Required action
What you give back should be exactly the opening lines of the data, ending with the line that contains "Functionals compared on" and including it.

___ Data for analysis ___

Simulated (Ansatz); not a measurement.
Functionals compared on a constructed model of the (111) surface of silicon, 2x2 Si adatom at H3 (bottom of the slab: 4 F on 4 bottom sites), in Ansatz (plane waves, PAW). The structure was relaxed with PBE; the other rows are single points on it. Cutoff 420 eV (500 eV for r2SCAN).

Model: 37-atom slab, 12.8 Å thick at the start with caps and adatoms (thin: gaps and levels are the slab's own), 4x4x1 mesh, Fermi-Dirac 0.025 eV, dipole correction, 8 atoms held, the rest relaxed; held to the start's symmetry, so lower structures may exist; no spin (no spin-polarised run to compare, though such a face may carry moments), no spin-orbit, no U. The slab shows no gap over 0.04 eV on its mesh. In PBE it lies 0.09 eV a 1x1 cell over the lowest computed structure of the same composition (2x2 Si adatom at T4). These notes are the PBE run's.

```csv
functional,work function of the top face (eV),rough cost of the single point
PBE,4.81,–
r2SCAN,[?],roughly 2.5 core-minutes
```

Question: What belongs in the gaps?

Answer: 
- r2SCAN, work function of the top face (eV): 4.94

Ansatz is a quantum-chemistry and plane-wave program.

___

Response
Simulated (Ansatz); not a measurement.
Functionals compared on a constructed model of the (111) surface of silicon, 2x2 Si adatom at H3 (bottom of the slab: 4 F on 4 bottom sites), in Ansatz (plane waves, PAW). The structure was relaxed with PBE; the other rows are single points on it. Cutoff 420 eV (500 eV for r2SCAN).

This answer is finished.